REQUIRED ACTION:
A word-for-word repetition of all the entries is required.

+===+
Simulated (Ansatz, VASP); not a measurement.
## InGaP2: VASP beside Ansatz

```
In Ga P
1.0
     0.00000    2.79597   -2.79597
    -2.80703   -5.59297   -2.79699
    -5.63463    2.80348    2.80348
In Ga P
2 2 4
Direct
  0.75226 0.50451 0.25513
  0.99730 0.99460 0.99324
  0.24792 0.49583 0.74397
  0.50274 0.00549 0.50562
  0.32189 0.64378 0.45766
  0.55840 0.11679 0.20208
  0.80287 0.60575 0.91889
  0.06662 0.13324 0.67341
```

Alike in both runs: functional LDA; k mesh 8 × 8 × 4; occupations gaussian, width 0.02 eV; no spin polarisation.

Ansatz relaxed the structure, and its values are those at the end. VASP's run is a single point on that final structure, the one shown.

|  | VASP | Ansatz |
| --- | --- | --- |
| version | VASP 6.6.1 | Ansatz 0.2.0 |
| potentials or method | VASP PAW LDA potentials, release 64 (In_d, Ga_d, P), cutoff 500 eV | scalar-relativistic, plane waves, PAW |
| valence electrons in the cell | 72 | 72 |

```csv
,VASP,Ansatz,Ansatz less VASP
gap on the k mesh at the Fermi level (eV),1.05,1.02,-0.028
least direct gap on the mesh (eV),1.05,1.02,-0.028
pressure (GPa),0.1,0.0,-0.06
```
+===+

WORKED SOLUTION:
Simulated (Ansatz, VASP); not a measurement.
## InGaP2: VASP beside Ansatz

```
In Ga P
1.0
     0.00000    2.79597   -2.79597
    -2.80703   -5.59297   -2.79699
    -5.63463    2.80348    2.80348
In Ga P
2 2 4
Direct
  0.75226 0.50451 0.25513
  0.99730 0.99460 0.99324
  0.24792 0.49583 0.74397
  0.50274 0.00549 0.50562
  0.32189 0.64378 0.45766
  0.55840 0.11679 0.20208
  0.80287 0.60575 0.91889
  0.06662 0.13324 0.67341
```

Alike in both runs: functional LDA; k mesh 8 × 8 × 4; occupations gaussian, width 0.02 eV; no spin polarisation.

Ansatz relaxed the structure, and its values are those at the end. VASP's run is a single point on that final structure, the one shown.

|  | VASP | Ansatz |
| --- | --- | --- |
| version | VASP 6.6.1 | Ansatz 0.2.0 |
| potentials or method | VASP PAW LDA potentials, release 64 (In_d, Ga_d, P), cutoff 500 eV | scalar-relativistic, plane waves, PAW |
| valence electrons in the cell | 72 | 72 |

```csv
,VASP,Ansatz,Ansatz less VASP
gap on the k mesh at the Fermi level (eV),1.05,1.02,-0.028
least direct gap on the mesh (eV),1.05,1.02,-0.028
pressure (GPa),0.1,0.0,-0.06
```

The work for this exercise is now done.